__Requirement__:
Up to and including the line with "Ansatz 0.2.0; Kohn-Sham", output the records exactly as they appear.

__Study material__:
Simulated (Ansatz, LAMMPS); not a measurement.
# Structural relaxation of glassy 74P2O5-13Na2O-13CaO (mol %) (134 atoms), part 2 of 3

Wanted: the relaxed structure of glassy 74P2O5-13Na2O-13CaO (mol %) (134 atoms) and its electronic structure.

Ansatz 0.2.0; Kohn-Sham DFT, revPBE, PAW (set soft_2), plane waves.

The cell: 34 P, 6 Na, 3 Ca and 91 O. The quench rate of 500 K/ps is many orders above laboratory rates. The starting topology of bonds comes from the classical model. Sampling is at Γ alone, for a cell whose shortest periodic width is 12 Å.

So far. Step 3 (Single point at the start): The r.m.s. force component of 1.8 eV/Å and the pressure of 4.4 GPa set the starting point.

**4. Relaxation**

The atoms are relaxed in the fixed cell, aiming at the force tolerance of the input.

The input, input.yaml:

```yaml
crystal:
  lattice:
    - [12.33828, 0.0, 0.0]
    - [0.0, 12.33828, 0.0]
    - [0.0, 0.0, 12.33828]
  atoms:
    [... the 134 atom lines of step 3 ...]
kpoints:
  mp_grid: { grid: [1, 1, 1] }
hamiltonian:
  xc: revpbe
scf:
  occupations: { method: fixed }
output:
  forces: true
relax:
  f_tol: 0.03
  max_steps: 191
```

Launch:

__Worked solution__:
Simulated (Ansatz, LAMMPS); not a measurement.
# Structural relaxation of glassy 74P2O5-13Na2O-13CaO (mol %) (134 atoms), part 2 of 3

Wanted: the relaxed structure of glassy 74P2O5-13Na2O-13CaO (mol %) (134 atoms) and its electronic structure.

Ansatz 0.2.0; Kohn-Sham DFT, revPBE, PAW (set soft_2), plane waves.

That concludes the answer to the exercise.